**Requirement**. From the data below, repeat exactly the lines from the line with "Aim: build maximally" to the line with "## Step 2: PBE, anion s p, 4×4×2", both included.

BEGIN

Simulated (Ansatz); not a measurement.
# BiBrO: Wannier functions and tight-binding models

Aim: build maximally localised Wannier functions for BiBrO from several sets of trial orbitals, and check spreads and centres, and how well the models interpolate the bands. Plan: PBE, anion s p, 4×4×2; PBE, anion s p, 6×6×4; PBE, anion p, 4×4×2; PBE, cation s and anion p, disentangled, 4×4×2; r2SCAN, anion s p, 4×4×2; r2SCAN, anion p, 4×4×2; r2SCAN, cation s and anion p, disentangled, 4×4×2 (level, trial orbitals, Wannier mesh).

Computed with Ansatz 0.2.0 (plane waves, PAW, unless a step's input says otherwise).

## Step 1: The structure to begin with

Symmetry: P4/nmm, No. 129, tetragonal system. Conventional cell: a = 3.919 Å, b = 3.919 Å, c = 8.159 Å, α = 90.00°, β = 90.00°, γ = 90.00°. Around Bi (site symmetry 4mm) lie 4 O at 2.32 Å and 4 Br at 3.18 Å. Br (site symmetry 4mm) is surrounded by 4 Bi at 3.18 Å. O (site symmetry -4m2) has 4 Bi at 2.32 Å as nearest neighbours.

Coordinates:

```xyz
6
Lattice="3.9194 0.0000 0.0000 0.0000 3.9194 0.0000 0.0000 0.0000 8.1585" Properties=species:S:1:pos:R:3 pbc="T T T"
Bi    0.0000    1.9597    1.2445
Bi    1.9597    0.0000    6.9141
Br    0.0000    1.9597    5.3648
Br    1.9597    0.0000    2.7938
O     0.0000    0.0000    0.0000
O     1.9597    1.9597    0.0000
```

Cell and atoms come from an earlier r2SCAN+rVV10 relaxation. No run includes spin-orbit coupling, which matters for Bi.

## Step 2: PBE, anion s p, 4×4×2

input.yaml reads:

END

**Exercise result**.
Aim: build maximally localised Wannier functions for BiBrO from several sets of trial orbitals, and check spreads and centres, and how well the models interpolate the bands. Plan: PBE, anion s p, 4×4×2; PBE, anion s p, 6×6×4; PBE, anion p, 4×4×2; PBE, cation s and anion p, disentangled, 4×4×2; r2SCAN, anion s p, 4×4×2; r2SCAN, anion p, 4×4×2; r2SCAN, cation s and anion p, disentangled, 4×4×2 (level, trial orbitals, Wannier mesh).

Computed with Ansatz 0.2.0 (plane waves, PAW, unless a step's input says otherwise).

## Step 1: The structure to begin with

Symmetry: P4/nmm, No. 129, tetragonal system. Conventional cell: a = 3.919 Å, b = 3.919 Å, c = 8.159 Å, α = 90.00°, β = 90.00°, γ = 90.00°. Around Bi (site symmetry 4mm) lie 4 O at 2.32 Å and 4 Br at 3.18 Å. Br (site symmetry 4mm) is surrounded by 4 Bi at 3.18 Å. O (site symmetry -4m2) has 4 Bi at 2.32 Å as nearest neighbours.

Coordinates:

```xyz
6
Lattice="3.9194 0.0000 0.0000 0.0000 3.9194 0.0000 0.0000 0.0000 8.1585" Properties=species:S:1:pos:R:3 pbc="T T T"
Bi    0.0000    1.9597    1.2445
Bi    1.9597    0.0000    6.9141
Br    0.0000    1.9597    5.3648
Br    1.9597    0.0000    2.7938
O     0.0000    0.0000    0.0000
O     1.9597    1.9597    0.0000
```

Cell and atoms come from an earlier r2SCAN+rVV10 relaxation. No run includes spin-orbit coupling, which matters for Bi.

## Step 2: PBE, anion s p, 4×4×2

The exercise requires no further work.